Recorded information
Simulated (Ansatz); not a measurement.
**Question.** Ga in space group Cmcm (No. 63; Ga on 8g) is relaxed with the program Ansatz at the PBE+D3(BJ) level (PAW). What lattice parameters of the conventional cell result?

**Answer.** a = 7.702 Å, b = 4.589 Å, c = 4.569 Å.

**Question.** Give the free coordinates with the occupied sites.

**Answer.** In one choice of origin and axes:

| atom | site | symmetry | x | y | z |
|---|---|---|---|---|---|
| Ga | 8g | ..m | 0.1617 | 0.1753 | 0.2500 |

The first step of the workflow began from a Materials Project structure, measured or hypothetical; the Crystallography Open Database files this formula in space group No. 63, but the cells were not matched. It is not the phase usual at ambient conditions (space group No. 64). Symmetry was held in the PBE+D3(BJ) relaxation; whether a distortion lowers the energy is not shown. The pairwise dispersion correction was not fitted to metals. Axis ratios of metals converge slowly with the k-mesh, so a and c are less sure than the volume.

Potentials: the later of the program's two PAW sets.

Work task
Each record above is to be printed again exactly as written.

Task solution
Simulated (Ansatz); not a measurement.
**Question.** Ga in space group Cmcm (No. 63; Ga on 8g) is relaxed with the program Ansatz at the PBE+D3(BJ) level (PAW). What lattice parameters of the conventional cell result?

**Answer.** a = 7.702 Å, b = 4.589 Å, c = 4.569 Å.

**Question.** Give the free coordinates with the occupied sites.

**Answer.** In one choice of origin and axes:

| atom | site | symmetry | x | y | z |
|---|---|---|---|---|---|
| Ga | 8g | ..m | 0.1617 | 0.1753 | 0.2500 |

The first step of the workflow began from a Materials Project structure, measured or hypothetical; the Crystallography Open Database files this formula in space group No. 63, but the cells were not matched. It is not the phase usual at ambient conditions (space group No. 64). Symmetry was held in the PBE+D3(BJ) relaxation; whether a distortion lowers the energy is not shown. The pairwise dispersion correction was not fitted to metals. Axis ratios of metals converge slowly with the k-mesh, so a and c are less sure than the volume.

Potentials: the later of the program's two PAW sets.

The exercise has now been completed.